| DATA SUPPLIED |
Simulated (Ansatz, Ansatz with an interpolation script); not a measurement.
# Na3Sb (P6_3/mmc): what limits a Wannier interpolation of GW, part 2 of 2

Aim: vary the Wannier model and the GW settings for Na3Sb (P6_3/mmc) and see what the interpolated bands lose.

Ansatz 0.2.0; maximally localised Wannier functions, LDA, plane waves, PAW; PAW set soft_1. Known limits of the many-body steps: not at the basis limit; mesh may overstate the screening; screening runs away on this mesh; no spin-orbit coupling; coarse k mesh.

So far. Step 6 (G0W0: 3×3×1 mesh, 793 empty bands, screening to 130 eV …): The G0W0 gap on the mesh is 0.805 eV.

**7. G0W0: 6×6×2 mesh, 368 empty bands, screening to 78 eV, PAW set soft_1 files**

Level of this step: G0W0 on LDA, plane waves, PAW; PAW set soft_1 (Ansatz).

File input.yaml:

| ACTIVITY |
The complete data is to be transcribed verbatim.

| RESPONSE |
Simulated (Ansatz, Ansatz with an interpolation script); not a measurement.
# Na3Sb (P6_3/mmc): what limits a Wannier interpolation of GW, part 2 of 2

Aim: vary the Wannier model and the GW settings for Na3Sb (P6_3/mmc) and see what the interpolated bands lose.

Ansatz 0.2.0; maximally localised Wannier functions, LDA, plane waves, PAW; PAW set soft_1. Known limits of the many-body steps: not at the basis limit; mesh may overstate the screening; screening runs away on this mesh; no spin-orbit coupling; coarse k mesh.

So far. Step 6 (G0W0: 3×3×1 mesh, 793 empty bands, screening to 130 eV …): The G0W0 gap on the mesh is 0.805 eV.

**7. G0W0: 6×6×2 mesh, 368 empty bands, screening to 78 eV, PAW set soft_1 files**

Level of this step: G0W0 on LDA, plane waves, PAW; PAW set soft_1 (Ansatz).

File input.yaml:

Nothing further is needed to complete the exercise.